Print every line of the listing below, starting with the line that holds "Q: Every element" and going on through the line that holds "In this model", both included, and print nothing else.

Start of PROVIDED MATERIAL

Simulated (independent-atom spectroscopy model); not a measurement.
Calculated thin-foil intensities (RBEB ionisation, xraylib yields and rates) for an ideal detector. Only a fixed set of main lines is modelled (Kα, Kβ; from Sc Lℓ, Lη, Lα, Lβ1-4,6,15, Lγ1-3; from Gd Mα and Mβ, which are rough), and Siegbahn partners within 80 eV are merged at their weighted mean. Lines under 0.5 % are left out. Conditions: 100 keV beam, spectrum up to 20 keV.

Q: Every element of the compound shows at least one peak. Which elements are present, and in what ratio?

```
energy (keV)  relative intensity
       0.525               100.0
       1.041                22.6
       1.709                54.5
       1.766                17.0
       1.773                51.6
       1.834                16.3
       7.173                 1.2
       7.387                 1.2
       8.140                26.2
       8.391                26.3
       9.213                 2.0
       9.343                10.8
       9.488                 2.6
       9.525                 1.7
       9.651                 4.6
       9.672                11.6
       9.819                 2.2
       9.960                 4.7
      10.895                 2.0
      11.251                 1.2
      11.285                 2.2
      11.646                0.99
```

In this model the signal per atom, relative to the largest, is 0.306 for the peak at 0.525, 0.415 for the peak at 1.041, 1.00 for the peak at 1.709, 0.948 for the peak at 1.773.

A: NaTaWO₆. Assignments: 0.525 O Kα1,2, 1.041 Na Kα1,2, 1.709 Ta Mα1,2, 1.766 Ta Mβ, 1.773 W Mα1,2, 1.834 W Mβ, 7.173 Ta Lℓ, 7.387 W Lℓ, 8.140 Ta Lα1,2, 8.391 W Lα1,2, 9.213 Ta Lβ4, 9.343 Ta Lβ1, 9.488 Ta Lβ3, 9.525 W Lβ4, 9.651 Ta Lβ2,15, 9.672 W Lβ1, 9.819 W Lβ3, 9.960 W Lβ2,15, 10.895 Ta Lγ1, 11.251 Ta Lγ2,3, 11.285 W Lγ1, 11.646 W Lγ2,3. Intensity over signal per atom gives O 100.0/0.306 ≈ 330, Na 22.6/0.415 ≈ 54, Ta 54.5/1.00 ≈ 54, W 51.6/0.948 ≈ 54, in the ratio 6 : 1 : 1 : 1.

End of PROVIDED MATERIAL

YOUR RESPONSE —
Q: Every element of the compound shows at least one peak. Which elements are present, and in what ratio?

```
energy (keV)  relative intensity
       0.525               100.0
       1.041                22.6
       1.709                54.5
       1.766                17.0
       1.773                51.6
       1.834                16.3
       7.173                 1.2
       7.387                 1.2
       8.140                26.2
       8.391                26.3
       9.213                 2.0
       9.343                10.8
       9.488                 2.6
       9.525                 1.7
       9.651                 4.6
       9.672                11.6
       9.819                 2.2
       9.960                 4.7
      10.895                 2.0
      11.251                 1.2
      11.285                 2.2
      11.646                0.99
```

In this model the signal per atom, relative to the largest, is 0.306 for the peak at 0.525, 0.415 for the peak at 1.041, 1.00 for the peak at 1.709, 0.948 for the peak at 1.773.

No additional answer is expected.